=== WORK REQUEST ===
Beginning with the opening line, set down each line of the material below exactly, stopping once the line with "Estimate VASP's values." is done.

=== RECORDS PROVIDED ===
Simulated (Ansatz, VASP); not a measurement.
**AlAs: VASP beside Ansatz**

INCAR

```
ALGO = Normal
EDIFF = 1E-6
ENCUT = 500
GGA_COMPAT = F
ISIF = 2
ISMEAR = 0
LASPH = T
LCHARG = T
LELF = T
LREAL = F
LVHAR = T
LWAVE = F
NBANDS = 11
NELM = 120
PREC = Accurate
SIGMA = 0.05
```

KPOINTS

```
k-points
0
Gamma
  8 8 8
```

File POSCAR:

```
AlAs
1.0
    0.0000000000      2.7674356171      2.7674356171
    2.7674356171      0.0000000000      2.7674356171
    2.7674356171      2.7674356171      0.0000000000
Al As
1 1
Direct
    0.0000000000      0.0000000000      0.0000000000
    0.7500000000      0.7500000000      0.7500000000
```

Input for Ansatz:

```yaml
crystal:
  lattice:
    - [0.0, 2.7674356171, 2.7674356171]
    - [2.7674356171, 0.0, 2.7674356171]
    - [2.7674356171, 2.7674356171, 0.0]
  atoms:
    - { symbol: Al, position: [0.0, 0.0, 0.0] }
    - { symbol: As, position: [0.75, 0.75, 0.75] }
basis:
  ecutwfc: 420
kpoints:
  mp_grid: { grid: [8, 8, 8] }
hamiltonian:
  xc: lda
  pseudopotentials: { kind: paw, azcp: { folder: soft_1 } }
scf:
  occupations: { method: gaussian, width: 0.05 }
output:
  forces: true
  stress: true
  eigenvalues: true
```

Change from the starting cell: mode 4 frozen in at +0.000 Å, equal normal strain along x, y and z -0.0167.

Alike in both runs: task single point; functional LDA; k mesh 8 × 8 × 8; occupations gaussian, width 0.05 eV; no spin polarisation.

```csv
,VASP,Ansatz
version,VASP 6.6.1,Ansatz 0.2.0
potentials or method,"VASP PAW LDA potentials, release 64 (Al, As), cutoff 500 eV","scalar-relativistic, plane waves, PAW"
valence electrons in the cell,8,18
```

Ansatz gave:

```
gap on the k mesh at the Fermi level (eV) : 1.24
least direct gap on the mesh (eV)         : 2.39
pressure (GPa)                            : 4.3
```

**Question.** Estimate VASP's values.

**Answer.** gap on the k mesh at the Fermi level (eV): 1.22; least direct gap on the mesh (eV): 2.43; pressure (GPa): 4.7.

=== TASK RESPONSE ===
Simulated (Ansatz, VASP); not a measurement.
**AlAs: VASP beside Ansatz**

INCAR

```
ALGO = Normal
EDIFF = 1E-6
ENCUT = 500
GGA_COMPAT = F
ISIF = 2
ISMEAR = 0
LASPH = T
LCHARG = T
LELF = T
LREAL = F
LVHAR = T
LWAVE = F
NBANDS = 11
NELM = 120
PREC = Accurate
SIGMA = 0.05
```

KPOINTS

```
k-points
0
Gamma
  8 8 8
```

File POSCAR:

```
AlAs
1.0
    0.0000000000      2.7674356171      2.7674356171
    2.7674356171      0.0000000000      2.7674356171
    2.7674356171      2.7674356171      0.0000000000
Al As
1 1
Direct
    0.0000000000      0.0000000000      0.0000000000
    0.7500000000      0.7500000000      0.7500000000
```

Input for Ansatz:

```yaml
crystal:
  lattice:
    - [0.0, 2.7674356171, 2.7674356171]
    - [2.7674356171, 0.0, 2.7674356171]
    - [2.7674356171, 2.7674356171, 0.0]
  atoms:
    - { symbol: Al, position: [0.0, 0.0, 0.0] }
    - { symbol: As, position: [0.75, 0.75, 0.75] }
basis:
  ecutwfc: 420
kpoints:
  mp_grid: { grid: [8, 8, 8] }
hamiltonian:
  xc: lda
  pseudopotentials: { kind: paw, azcp: { folder: soft_1 } }
scf:
  occupations: { method: gaussian, width: 0.05 }
output:
  forces: true
  stress: true
  eigenvalues: true
```

Change from the starting cell: mode 4 frozen in at +0.000 Å, equal normal strain along x, y and z -0.0167.

Alike in both runs: task single point; functional LDA; k mesh 8 × 8 × 8; occupations gaussian, width 0.05 eV; no spin polarisation.

```csv
,VASP,Ansatz
version,VASP 6.6.1,Ansatz 0.2.0
potentials or method,"VASP PAW LDA potentials, release 64 (Al, As), cutoff 500 eV","scalar-relativistic, plane waves, PAW"
valence electrons in the cell,8,18
```

Ansatz gave:

```
gap on the k mesh at the Fermi level (eV) : 1.24
least direct gap on the mesh (eV)         : 2.39
pressure (GPa)                            : 4.3
```

**Question.** Estimate VASP's values.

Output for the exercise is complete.